WORK REQUEST: The records follow. Print, word for word, the first line through the "## X-ray reflectivity of SiO₂ / Si" line.

▬▬▬

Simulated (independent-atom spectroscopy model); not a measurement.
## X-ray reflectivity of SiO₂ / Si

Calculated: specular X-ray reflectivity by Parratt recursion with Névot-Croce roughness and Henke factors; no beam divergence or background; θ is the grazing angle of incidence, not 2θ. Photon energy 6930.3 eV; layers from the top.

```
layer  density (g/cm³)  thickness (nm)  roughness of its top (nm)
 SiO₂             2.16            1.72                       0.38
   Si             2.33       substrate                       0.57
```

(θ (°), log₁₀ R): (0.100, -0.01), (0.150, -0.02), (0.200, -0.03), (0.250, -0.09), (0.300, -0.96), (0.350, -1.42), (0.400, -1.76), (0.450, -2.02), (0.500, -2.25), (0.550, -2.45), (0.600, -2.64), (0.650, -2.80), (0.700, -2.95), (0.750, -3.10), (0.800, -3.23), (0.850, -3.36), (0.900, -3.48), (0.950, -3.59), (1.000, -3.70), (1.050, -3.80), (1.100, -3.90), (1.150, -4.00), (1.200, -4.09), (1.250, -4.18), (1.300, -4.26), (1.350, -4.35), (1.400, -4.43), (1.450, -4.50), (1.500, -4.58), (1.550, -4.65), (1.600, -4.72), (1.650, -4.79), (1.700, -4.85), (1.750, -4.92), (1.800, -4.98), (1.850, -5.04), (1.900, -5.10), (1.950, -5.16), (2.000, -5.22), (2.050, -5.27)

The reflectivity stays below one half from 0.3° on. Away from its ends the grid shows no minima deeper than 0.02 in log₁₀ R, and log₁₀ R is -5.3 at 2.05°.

▬▬▬

RESPONSE AREA:
Simulated (independent-atom spectroscopy model); not a measurement.
## X-ray reflectivity of SiO₂ / Si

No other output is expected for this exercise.